== Segment start ==

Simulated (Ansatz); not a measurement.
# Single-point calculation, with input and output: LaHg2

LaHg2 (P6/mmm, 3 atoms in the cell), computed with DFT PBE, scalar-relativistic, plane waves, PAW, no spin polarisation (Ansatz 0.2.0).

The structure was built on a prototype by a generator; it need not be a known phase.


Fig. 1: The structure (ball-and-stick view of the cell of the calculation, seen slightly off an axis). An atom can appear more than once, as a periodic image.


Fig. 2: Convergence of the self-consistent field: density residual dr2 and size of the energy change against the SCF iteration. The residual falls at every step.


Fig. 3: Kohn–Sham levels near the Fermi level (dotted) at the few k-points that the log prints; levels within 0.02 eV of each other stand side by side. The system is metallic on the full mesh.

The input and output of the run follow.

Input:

== Segment end ==

#### [Assigned task]
Reproduce only the lines above, starting at the line with "Fig. 1: The" and ending at the line with "Fig. 3: Kohn–Sham", exactly as written.

#### [Your response]
Fig. 1: The structure (ball-and-stick view of the cell of the calculation, seen slightly off an axis). An atom can appear more than once, as a periodic image.


Fig. 2: Convergence of the self-consistent field: density residual dr2 and size of the energy change against the SCF iteration. The residual falls at every step.


Fig. 3: Kohn–Sham levels near the Fermi level (dotted) at the few k-points that the log prints; levels within 0.02 eV of each other stand side by side. The system is metallic on the full mesh.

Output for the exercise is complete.